Data shown:
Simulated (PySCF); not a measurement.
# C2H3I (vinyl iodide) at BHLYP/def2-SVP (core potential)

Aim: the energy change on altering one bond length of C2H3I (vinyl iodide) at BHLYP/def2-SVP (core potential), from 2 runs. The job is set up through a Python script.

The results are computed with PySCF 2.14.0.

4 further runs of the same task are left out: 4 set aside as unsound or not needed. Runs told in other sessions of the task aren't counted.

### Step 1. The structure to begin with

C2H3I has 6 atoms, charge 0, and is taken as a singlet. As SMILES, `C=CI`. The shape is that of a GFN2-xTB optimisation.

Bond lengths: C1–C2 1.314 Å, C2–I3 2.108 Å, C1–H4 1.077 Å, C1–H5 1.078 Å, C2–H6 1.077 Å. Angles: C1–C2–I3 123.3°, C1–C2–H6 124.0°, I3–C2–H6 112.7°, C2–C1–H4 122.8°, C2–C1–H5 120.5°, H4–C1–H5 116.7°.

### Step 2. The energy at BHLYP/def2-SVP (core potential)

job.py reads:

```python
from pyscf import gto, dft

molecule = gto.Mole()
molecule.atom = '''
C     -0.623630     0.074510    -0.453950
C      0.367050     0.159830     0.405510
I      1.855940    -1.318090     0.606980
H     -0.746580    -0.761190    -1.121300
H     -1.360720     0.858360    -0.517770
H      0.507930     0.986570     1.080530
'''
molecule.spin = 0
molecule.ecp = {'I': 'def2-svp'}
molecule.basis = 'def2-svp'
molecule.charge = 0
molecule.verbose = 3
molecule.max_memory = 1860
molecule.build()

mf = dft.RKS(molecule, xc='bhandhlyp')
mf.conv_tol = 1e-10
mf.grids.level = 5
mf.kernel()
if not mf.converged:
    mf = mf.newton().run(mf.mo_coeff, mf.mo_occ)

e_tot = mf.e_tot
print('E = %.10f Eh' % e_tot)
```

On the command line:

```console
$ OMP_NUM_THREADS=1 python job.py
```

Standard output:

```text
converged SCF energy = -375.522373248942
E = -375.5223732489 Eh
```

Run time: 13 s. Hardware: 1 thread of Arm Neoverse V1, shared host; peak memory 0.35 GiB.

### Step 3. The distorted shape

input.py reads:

Action item: Reprint exactly the lines above that start at the one with "Aim: the energy" and end at the one with "C2H3I has 6", keeping both and adding none.

Response box:
Aim: the energy change on altering one bond length of C2H3I (vinyl iodide) at BHLYP/def2-SVP (core potential), from 2 runs. The job is set up through a Python script.

The results are computed with PySCF 2.14.0.

4 further runs of the same task are left out: 4 set aside as unsound or not needed. Runs told in other sessions of the task aren't counted.

### Step 1. The structure to begin with

C2H3I has 6 atoms, charge 0, and is taken as a singlet. As SMILES, `C=CI`. The shape is that of a GFN2-xTB optimisation.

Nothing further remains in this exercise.